Required action: So that nothing is lost, transcribe each line of the records exactly.

• • •
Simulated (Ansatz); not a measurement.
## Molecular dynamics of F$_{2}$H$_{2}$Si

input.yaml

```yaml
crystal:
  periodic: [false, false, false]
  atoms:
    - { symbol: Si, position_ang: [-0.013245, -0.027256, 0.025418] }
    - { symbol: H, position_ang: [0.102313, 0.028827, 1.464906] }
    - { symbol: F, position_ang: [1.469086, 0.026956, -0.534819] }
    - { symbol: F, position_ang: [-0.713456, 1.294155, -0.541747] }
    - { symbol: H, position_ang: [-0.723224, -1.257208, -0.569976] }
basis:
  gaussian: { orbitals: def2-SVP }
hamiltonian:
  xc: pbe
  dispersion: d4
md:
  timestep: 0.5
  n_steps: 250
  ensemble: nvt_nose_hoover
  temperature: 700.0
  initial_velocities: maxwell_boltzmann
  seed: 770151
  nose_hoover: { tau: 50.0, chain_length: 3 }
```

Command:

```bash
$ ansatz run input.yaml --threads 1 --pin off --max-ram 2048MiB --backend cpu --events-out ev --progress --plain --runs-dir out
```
• • •

Response box:
Simulated (Ansatz); not a measurement.
## Molecular dynamics of F$_{2}$H$_{2}$Si

input.yaml

```yaml
crystal:
  periodic: [false, false, false]
  atoms:
    - { symbol: Si, position_ang: [-0.013245, -0.027256, 0.025418] }
    - { symbol: H, position_ang: [0.102313, 0.028827, 1.464906] }
    - { symbol: F, position_ang: [1.469086, 0.026956, -0.534819] }
    - { symbol: F, position_ang: [-0.713456, 1.294155, -0.541747] }
    - { symbol: H, position_ang: [-0.723224, -1.257208, -0.569976] }
basis:
  gaussian: { orbitals: def2-SVP }
hamiltonian:
  xc: pbe
  dispersion: d4
md:
  timestep: 0.5
  n_steps: 250
  ensemble: nvt_nose_hoover
  temperature: 700.0
  initial_velocities: maxwell_boltzmann
  seed: 770151
  nose_hoover: { tau: 50.0, chain_length: 3 }
```

Command:

```bash
$ ansatz run input.yaml --threads 1 --pin off --max-ram 2048MiB --backend cpu --events-out ev --progress --plain --runs-dir out
```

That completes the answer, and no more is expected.